#### REQUIRED ACTION:
Copy verbatim the block of lines in the entries below whose first line contains "Ansatz; plane-wave PAW" and whose last line contains "## 3. Single point". Leave out all other lines.

#### DATA EXCERPTS:
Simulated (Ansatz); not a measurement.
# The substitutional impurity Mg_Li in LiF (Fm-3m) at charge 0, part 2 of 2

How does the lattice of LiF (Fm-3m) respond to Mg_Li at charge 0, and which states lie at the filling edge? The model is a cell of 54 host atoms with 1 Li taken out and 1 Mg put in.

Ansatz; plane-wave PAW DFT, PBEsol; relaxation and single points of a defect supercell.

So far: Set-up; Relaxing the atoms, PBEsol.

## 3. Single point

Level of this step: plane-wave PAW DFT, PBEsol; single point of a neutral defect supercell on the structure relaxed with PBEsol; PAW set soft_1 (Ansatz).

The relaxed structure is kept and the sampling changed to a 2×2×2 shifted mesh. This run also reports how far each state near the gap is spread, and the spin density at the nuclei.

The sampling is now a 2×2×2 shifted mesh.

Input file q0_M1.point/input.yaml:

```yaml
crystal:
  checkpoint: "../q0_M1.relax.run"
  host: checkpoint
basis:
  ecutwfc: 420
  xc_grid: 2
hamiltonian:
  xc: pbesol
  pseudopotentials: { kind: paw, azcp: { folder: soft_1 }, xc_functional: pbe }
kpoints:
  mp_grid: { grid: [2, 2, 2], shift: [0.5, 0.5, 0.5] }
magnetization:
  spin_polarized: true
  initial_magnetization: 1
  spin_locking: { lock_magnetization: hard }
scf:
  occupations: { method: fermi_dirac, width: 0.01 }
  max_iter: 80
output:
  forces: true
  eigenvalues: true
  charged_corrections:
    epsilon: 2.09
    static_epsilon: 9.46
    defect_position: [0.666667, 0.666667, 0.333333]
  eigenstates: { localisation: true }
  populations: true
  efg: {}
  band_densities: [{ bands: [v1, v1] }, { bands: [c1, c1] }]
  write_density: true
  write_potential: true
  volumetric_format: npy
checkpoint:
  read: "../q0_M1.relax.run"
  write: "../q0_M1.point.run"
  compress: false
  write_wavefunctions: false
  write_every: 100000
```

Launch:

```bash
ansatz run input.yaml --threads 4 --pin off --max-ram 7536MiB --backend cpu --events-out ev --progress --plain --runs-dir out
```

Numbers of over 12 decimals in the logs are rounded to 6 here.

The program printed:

#### ANSWER SPACE:
Ansatz; plane-wave PAW DFT, PBEsol; relaxation and single points of a defect supercell.

So far: Set-up; Relaxing the atoms, PBEsol.

## 3. Single point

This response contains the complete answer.